■ **DATA SHOWN**:
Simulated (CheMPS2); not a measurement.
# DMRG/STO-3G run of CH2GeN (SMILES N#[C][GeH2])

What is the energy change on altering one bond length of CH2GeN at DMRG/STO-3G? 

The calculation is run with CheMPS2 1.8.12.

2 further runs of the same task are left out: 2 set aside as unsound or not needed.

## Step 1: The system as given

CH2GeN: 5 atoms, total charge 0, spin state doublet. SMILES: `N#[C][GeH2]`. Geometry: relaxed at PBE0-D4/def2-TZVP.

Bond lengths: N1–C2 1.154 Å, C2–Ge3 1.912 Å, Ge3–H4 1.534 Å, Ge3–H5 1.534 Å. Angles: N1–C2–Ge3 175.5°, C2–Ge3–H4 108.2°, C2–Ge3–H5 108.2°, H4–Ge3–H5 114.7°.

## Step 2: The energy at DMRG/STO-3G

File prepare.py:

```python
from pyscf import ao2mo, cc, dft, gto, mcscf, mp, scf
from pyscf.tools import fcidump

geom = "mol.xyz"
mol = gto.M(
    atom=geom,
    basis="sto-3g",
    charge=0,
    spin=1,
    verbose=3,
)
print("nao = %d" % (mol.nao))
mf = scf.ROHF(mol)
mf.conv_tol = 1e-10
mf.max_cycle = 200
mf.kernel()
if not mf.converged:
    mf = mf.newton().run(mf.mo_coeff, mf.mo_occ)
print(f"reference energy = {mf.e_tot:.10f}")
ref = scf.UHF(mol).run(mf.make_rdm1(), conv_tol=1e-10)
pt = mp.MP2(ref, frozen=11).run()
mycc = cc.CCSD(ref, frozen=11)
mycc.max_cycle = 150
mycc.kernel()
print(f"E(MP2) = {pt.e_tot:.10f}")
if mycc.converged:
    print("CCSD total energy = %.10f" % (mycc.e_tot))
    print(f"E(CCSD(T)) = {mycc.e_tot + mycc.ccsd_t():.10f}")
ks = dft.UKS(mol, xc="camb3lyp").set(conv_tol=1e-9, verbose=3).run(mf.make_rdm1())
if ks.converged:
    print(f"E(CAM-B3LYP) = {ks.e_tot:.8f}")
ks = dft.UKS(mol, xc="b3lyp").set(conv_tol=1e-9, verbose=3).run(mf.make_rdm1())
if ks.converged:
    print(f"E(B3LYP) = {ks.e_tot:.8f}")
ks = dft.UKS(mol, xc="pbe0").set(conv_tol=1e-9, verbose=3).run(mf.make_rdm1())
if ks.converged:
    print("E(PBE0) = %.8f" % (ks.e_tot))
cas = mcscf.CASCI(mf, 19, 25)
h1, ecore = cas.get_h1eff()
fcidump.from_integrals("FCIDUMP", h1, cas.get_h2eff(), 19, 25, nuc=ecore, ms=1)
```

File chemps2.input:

■ **ACTION ITEM**:
After locating the line with "# DMRG/STO-3G run" above, return that line and every later line through the one with "Bond lengths: N1–C2", word for word and with nothing else.

■ **RESULT**:
# DMRG/STO-3G run of CH2GeN (SMILES N#[C][GeH2])

What is the energy change on altering one bond length of CH2GeN at DMRG/STO-3G? 

The calculation is run with CheMPS2 1.8.12.

2 further runs of the same task are left out: 2 set aside as unsound or not needed.

## Step 1: The system as given

CH2GeN: 5 atoms, total charge 0, spin state doublet. SMILES: `N#[C][GeH2]`. Geometry: relaxed at PBE0-D4/def2-TZVP.

Bond lengths: N1–C2 1.154 Å, C2–Ge3 1.912 Å, Ge3–H4 1.534 Å, Ge3–H5 1.534 Å. Angles: N1–C2–Ge3 175.5°, C2–Ge3–H4 108.2°, C2–Ge3–H5 108.2°, H4–Ge3–H5 114.7°.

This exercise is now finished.